:: Required action ::
Set down, exactly, every line from the top of the listing through the one holding "Ansatz 0.2.0 |".

:: Given information ::
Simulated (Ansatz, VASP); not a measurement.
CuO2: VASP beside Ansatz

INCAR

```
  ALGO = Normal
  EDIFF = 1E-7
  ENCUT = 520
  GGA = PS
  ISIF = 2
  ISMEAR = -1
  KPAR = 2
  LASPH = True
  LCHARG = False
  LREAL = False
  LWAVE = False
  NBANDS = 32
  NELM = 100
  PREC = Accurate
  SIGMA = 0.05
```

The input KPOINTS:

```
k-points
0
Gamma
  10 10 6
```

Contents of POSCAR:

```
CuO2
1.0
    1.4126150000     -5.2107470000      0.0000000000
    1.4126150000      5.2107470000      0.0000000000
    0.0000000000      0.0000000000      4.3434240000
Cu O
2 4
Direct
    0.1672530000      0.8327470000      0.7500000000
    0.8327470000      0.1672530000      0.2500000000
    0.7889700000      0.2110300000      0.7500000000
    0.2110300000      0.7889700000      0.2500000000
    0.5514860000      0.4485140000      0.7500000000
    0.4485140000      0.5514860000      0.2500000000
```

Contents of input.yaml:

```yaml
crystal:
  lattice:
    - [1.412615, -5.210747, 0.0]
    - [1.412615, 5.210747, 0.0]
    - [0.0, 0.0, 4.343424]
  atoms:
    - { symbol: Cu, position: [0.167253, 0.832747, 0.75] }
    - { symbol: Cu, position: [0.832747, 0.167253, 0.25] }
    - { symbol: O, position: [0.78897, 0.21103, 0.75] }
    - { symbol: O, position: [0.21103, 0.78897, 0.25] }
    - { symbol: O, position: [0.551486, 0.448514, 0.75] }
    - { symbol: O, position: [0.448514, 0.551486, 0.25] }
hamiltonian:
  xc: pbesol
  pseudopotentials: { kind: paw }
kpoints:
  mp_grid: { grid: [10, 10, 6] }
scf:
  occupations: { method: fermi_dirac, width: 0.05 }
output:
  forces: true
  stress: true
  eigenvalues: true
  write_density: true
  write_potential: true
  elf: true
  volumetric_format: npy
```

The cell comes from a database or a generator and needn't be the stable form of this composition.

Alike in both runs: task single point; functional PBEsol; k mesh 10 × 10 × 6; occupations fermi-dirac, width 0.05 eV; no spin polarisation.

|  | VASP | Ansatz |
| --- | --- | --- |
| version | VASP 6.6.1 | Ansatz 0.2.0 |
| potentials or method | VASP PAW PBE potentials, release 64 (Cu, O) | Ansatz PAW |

:: Exercise response ::
Simulated (Ansatz, VASP); not a measurement.
CuO2: VASP beside Ansatz

INCAR

```
  ALGO = Normal
  EDIFF = 1E-7
  ENCUT = 520
  GGA = PS
  ISIF = 2
  ISMEAR = -1
  KPAR = 2
  LASPH = True
  LCHARG = False
  LREAL = False
  LWAVE = False
  NBANDS = 32
  NELM = 100
  PREC = Accurate
  SIGMA = 0.05
```

The input KPOINTS:

```
k-points
0
Gamma
  10 10 6
```

Contents of POSCAR:

```
CuO2
1.0
    1.4126150000     -5.2107470000      0.0000000000
    1.4126150000      5.2107470000      0.0000000000
    0.0000000000      0.0000000000      4.3434240000
Cu O
2 4
Direct
    0.1672530000      0.8327470000      0.7500000000
    0.8327470000      0.1672530000      0.2500000000
    0.7889700000      0.2110300000      0.7500000000
    0.2110300000      0.7889700000      0.2500000000
    0.5514860000      0.4485140000      0.7500000000
    0.4485140000      0.5514860000      0.2500000000
```

Contents of input.yaml:

```yaml
crystal:
  lattice:
    - [1.412615, -5.210747, 0.0]
    - [1.412615, 5.210747, 0.0]
    - [0.0, 0.0, 4.343424]
  atoms:
    - { symbol: Cu, position: [0.167253, 0.832747, 0.75] }
    - { symbol: Cu, position: [0.832747, 0.167253, 0.25] }
    - { symbol: O, position: [0.78897, 0.21103, 0.75] }
    - { symbol: O, position: [0.21103, 0.78897, 0.25] }
    - { symbol: O, position: [0.551486, 0.448514, 0.75] }
    - { symbol: O, position: [0.448514, 0.551486, 0.25] }
hamiltonian:
  xc: pbesol
  pseudopotentials: { kind: paw }
kpoints:
  mp_grid: { grid: [10, 10, 6] }
scf:
  occupations: { method: fermi_dirac, width: 0.05 }
output:
  forces: true
  stress: true
  eigenvalues: true
  write_density: true
  write_potential: true
  elf: true
  volumetric_format: npy
```

The cell comes from a database or a generator and needn't be the stable form of this composition.

Alike in both runs: task single point; functional PBEsol; k mesh 10 × 10 × 6; occupations fermi-dirac, width 0.05 eV; no spin polarisation.

|  | VASP | Ansatz |
| --- | --- | --- |
| version | VASP 6.6.1 | Ansatz 0.2.0 |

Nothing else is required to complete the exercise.